# [Assigned task]
Keeping every character intact, repeat the whole listing.

# [Excerpted data]
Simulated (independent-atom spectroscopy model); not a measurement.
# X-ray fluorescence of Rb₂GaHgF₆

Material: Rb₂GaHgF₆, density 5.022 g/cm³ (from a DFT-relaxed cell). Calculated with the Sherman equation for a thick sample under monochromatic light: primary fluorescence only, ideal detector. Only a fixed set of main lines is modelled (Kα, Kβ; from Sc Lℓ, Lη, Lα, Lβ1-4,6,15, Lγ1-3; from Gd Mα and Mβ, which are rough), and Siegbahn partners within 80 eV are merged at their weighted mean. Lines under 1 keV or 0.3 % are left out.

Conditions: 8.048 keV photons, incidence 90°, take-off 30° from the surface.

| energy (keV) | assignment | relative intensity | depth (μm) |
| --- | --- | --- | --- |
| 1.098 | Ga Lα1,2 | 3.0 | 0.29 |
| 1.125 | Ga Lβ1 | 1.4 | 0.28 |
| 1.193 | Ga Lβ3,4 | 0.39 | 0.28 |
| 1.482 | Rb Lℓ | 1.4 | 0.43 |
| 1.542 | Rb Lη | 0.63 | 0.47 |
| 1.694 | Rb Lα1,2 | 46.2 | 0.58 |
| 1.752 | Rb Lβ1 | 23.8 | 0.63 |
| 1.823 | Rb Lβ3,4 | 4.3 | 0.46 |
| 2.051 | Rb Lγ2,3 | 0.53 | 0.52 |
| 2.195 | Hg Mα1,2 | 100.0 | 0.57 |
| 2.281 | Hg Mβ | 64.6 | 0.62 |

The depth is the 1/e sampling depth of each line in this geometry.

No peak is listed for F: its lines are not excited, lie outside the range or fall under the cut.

# [Your solution]
Simulated (independent-atom spectroscopy model); not a measurement.
# X-ray fluorescence of Rb₂GaHgF₆

Material: Rb₂GaHgF₆, density 5.022 g/cm³ (from a DFT-relaxed cell). Calculated with the Sherman equation for a thick sample under monochromatic light: primary fluorescence only, ideal detector. Only a fixed set of main lines is modelled (Kα, Kβ; from Sc Lℓ, Lη, Lα, Lβ1-4,6,15, Lγ1-3; from Gd Mα and Mβ, which are rough), and Siegbahn partners within 80 eV are merged at their weighted mean. Lines under 1 keV or 0.3 % are left out.

Conditions: 8.048 keV photons, incidence 90°, take-off 30° from the surface.

| energy (keV) | assignment | relative intensity | depth (μm) |
| --- | --- | --- | --- |
| 1.098 | Ga Lα1,2 | 3.0 | 0.29 |
| 1.125 | Ga Lβ1 | 1.4 | 0.28 |
| 1.193 | Ga Lβ3,4 | 0.39 | 0.28 |
| 1.482 | Rb Lℓ | 1.4 | 0.43 |
| 1.542 | Rb Lη | 0.63 | 0.47 |
| 1.694 | Rb Lα1,2 | 46.2 | 0.58 |
| 1.752 | Rb Lβ1 | 23.8 | 0.63 |
| 1.823 | Rb Lβ3,4 | 4.3 | 0.46 |
| 2.051 | Rb Lγ2,3 | 0.53 | 0.52 |
| 2.195 | Hg Mα1,2 | 100.0 | 0.57 |
| 2.281 | Hg Mβ | 64.6 | 0.62 |

The depth is the 1/e sampling depth of each line in this geometry.

No peak is listed for F: its lines are not excited, lie outside the range or fall under the cut.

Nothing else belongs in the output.